▶ _THE DATA_:
★ ★ ★ ★

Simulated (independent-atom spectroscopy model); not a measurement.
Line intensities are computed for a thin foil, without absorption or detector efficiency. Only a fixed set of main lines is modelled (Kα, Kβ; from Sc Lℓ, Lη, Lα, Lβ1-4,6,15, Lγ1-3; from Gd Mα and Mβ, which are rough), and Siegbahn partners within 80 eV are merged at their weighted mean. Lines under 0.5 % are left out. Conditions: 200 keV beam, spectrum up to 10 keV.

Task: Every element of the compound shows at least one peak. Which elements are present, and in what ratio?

★ ★ ★ ★

▶ _BRIEF_: Exact reproduction of the lines from the top of the material through the line where "Line intensities are" appears is required, both boundary lines included, with no other output.

▶ _ANSWER BOX_:
Simulated (independent-atom spectroscopy model); not a measurement.
Line intensities are computed for a thin foil, without absorption or detector efficiency. Only a fixed set of main lines is modelled (Kα, Kβ; from Sc Lℓ, Lη, Lα, Lβ1-4,6,15, Lγ1-3; from Gd Mα and Mβ, which are rough), and Siegbahn partners within 80 eV are merged at their weighted mean. Lines under 0.5 % are left out. Conditions: 200 keV beam, spectrum up to 10 keV.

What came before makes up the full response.